DATASET:
______________________________

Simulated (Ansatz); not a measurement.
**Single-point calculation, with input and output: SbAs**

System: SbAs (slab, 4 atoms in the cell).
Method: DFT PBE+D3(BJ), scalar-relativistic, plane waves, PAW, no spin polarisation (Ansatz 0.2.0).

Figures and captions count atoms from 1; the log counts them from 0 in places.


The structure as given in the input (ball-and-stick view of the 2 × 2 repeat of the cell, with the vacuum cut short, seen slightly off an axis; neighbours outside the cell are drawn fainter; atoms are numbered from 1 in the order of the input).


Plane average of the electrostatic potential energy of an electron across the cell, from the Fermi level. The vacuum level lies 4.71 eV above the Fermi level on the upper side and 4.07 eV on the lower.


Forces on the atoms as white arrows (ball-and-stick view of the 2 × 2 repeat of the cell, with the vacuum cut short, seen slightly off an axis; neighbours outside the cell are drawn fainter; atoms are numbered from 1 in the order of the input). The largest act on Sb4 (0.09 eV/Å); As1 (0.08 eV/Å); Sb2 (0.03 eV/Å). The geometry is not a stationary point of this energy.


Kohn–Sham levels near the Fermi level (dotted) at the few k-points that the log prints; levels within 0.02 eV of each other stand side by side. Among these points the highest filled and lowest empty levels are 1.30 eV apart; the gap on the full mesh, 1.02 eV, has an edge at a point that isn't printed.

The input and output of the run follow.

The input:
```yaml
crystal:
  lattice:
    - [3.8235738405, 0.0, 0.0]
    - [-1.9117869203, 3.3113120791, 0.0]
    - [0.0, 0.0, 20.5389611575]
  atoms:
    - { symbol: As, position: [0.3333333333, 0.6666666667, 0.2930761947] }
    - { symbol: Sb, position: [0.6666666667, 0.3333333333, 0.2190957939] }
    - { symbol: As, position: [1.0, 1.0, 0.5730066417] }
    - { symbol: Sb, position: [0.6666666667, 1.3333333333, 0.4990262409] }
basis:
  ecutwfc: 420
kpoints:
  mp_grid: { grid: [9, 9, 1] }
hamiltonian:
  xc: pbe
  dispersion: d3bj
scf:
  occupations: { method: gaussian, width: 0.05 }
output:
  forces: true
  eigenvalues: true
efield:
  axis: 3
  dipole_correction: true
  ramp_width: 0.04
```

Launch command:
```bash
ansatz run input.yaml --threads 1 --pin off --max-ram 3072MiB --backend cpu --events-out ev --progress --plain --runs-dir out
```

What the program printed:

______________________________

WORK INSTRUCTION: Beginning with the first line of the listing above, please write out every line exactly until you reach the line that contains "Plane average of", and include that one too.

SOLUTION:
Simulated (Ansatz); not a measurement.
**Single-point calculation, with input and output: SbAs**

System: SbAs (slab, 4 atoms in the cell).
Method: DFT PBE+D3(BJ), scalar-relativistic, plane waves, PAW, no spin polarisation (Ansatz 0.2.0).

Figures and captions count atoms from 1; the log counts them from 0 in places.


The structure as given in the input (ball-and-stick view of the 2 × 2 repeat of the cell, with the vacuum cut short, seen slightly off an axis; neighbours outside the cell are drawn fainter; atoms are numbered from 1 in the order of the input).


Plane average of the electrostatic potential energy of an electron across the cell, from the Fermi level. The vacuum level lies 4.71 eV above the Fermi level on the upper side and 4.07 eV on the lower.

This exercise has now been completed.